===
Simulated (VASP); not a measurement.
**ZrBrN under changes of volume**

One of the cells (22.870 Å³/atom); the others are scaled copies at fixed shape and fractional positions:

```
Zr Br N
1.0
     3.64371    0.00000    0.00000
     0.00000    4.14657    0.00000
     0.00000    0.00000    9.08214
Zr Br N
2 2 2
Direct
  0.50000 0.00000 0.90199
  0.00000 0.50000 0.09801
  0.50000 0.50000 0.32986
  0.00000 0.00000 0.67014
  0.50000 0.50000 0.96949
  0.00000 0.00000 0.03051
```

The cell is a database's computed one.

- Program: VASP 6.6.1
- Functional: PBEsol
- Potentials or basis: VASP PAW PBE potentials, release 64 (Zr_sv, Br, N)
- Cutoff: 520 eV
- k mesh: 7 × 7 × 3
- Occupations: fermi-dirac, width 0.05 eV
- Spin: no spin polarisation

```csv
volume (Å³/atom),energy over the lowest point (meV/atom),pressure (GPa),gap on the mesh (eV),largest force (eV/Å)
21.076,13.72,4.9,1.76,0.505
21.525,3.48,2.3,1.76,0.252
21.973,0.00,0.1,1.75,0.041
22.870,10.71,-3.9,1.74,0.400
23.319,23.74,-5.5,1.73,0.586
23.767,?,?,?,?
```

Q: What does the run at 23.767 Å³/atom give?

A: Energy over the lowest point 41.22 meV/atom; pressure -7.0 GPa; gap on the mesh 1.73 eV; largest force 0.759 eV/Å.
===

Using the data above, return each line exactly as written.

Simulated (VASP); not a measurement.
**ZrBrN under changes of volume**

One of the cells (22.870 Å³/atom); the others are scaled copies at fixed shape and fractional positions:

```
Zr Br N
1.0
     3.64371    0.00000    0.00000
     0.00000    4.14657    0.00000
     0.00000    0.00000    9.08214
Zr Br N
2 2 2
Direct
  0.50000 0.00000 0.90199
  0.00000 0.50000 0.09801
  0.50000 0.50000 0.32986
  0.00000 0.00000 0.67014
  0.50000 0.50000 0.96949
  0.00000 0.00000 0.03051
```

The cell is a database's computed one.

- Program: VASP 6.6.1
- Functional: PBEsol
- Potentials or basis: VASP PAW PBE potentials, release 64 (Zr_sv, Br, N)
- Cutoff: 520 eV
- k mesh: 7 × 7 × 3
- Occupations: fermi-dirac, width 0.05 eV
- Spin: no spin polarisation

```csv
volume (Å³/atom),energy over the lowest point (meV/atom),pressure (GPa),gap on the mesh (eV),largest force (eV/Å)
21.076,13.72,4.9,1.76,0.505
21.525,3.48,2.3,1.76,0.252
21.973,0.00,0.1,1.75,0.041
22.870,10.71,-3.9,1.74,0.400
23.319,23.74,-5.5,1.73,0.586
23.767,?,?,?,?
```

Q: What does the run at 23.767 Å³/atom give?

A: Energy over the lowest point 41.22 meV/atom; pressure -7.0 GPa; gap on the mesh 1.73 eV; largest force 0.759 eV/Å.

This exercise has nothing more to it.